Dataset extract
--
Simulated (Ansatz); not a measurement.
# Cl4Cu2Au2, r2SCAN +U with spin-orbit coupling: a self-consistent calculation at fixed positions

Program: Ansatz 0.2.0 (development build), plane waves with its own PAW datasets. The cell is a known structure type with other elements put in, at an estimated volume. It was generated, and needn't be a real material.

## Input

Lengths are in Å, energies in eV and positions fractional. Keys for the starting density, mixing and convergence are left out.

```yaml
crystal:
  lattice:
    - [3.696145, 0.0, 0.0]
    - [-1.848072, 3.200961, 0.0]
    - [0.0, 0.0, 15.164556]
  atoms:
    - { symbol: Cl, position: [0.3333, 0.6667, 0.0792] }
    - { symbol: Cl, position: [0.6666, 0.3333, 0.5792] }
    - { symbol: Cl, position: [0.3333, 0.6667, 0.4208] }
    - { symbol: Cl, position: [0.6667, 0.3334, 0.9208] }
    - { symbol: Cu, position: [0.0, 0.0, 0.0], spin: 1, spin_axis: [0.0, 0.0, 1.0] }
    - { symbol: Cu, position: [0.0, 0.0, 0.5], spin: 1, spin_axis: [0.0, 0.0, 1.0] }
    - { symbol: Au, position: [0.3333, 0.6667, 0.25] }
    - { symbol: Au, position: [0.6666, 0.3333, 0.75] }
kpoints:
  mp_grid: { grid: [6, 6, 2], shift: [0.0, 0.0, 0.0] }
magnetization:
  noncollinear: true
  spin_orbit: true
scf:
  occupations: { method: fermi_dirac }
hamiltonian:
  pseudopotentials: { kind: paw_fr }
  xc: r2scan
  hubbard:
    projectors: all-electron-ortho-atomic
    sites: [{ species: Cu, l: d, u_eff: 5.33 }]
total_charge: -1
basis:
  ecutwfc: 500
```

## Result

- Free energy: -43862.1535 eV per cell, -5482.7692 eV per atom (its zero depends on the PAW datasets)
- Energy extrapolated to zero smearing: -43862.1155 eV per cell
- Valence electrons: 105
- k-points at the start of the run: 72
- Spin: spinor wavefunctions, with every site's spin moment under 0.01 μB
--

Brief
From the first line of the listing above through the line that contains "- k-points at the start of the run: 72", retype every line exactly, and write nothing else.

Written solution
Simulated (Ansatz); not a measurement.
# Cl4Cu2Au2, r2SCAN +U with spin-orbit coupling: a self-consistent calculation at fixed positions

Program: Ansatz 0.2.0 (development build), plane waves with its own PAW datasets. The cell is a known structure type with other elements put in, at an estimated volume. It was generated, and needn't be a real material.

## Input

Lengths are in Å, energies in eV and positions fractional. Keys for the starting density, mixing and convergence are left out.

```yaml
crystal:
  lattice:
    - [3.696145, 0.0, 0.0]
    - [-1.848072, 3.200961, 0.0]
    - [0.0, 0.0, 15.164556]
  atoms:
    - { symbol: Cl, position: [0.3333, 0.6667, 0.0792] }
    - { symbol: Cl, position: [0.6666, 0.3333, 0.5792] }
    - { symbol: Cl, position: [0.3333, 0.6667, 0.4208] }
    - { symbol: Cl, position: [0.6667, 0.3334, 0.9208] }
    - { symbol: Cu, position: [0.0, 0.0, 0.0], spin: 1, spin_axis: [0.0, 0.0, 1.0] }
    - { symbol: Cu, position: [0.0, 0.0, 0.5], spin: 1, spin_axis: [0.0, 0.0, 1.0] }
    - { symbol: Au, position: [0.3333, 0.6667, 0.25] }
    - { symbol: Au, position: [0.6666, 0.3333, 0.75] }
kpoints:
  mp_grid: { grid: [6, 6, 2], shift: [0.0, 0.0, 0.0] }
magnetization:
  noncollinear: true
  spin_orbit: true
scf:
  occupations: { method: fermi_dirac }
hamiltonian:
  pseudopotentials: { kind: paw_fr }
  xc: r2scan
  hubbard:
    projectors: all-electron-ortho-atomic
    sites: [{ species: Cu, l: d, u_eff: 5.33 }]
total_charge: -1
basis:
  ecutwfc: 500
```

## Result

- Free energy: -43862.1535 eV per cell, -5482.7692 eV per atom (its zero depends on the PAW datasets)
- Energy extrapolated to zero smearing: -43862.1155 eV per cell
- Valence electrons: 105
- k-points at the start of the run: 72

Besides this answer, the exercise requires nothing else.